* **Task item**: Write out all the data again, exactly as shown.

* **Given records**:
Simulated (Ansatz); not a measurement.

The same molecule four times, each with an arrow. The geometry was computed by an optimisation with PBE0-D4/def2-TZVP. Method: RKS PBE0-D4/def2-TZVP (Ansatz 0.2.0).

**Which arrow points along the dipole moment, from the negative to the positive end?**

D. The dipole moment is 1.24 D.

* **Written solution**:
Simulated (Ansatz); not a measurement.

The same molecule four times, each with an arrow. The geometry was computed by an optimisation with PBE0-D4/def2-TZVP. Method: RKS PBE0-D4/def2-TZVP (Ansatz 0.2.0).

**Which arrow points along the dipole moment, from the negative to the positive end?**

D. The dipole moment is 1.24 D.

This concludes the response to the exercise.